Work request
Reprint the full listing exactly.

[Given records — start]

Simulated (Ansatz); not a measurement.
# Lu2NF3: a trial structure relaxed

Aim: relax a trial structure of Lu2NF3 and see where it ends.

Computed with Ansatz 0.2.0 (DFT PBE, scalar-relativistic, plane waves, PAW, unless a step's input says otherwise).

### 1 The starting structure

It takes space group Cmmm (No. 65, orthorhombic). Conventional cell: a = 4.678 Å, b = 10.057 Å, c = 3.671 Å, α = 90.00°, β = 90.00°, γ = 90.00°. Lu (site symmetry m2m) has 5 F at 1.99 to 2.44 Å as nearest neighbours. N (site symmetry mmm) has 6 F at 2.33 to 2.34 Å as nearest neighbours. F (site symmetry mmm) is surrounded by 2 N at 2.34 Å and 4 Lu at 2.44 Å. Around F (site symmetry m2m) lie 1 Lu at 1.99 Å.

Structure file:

[Given records — finish]

Exercise result
Simulated (Ansatz); not a measurement.
# Lu2NF3: a trial structure relaxed

Aim: relax a trial structure of Lu2NF3 and see where it ends.

Computed with Ansatz 0.2.0 (DFT PBE, scalar-relativistic, plane waves, PAW, unless a step's input says otherwise).

### 1 The starting structure

It takes space group Cmmm (No. 65, orthorhombic). Conventional cell: a = 4.678 Å, b = 10.057 Å, c = 3.671 Å, α = 90.00°, β = 90.00°, γ = 90.00°. Lu (site symmetry m2m) has 5 F at 1.99 to 2.44 Å as nearest neighbours. N (site symmetry mmm) has 6 F at 2.33 to 2.34 Å as nearest neighbours. F (site symmetry mmm) is surrounded by 2 N at 2.34 Å and 4 Lu at 2.44 Å. Around F (site symmetry m2m) lie 1 Lu at 1.99 Å.

Structure file:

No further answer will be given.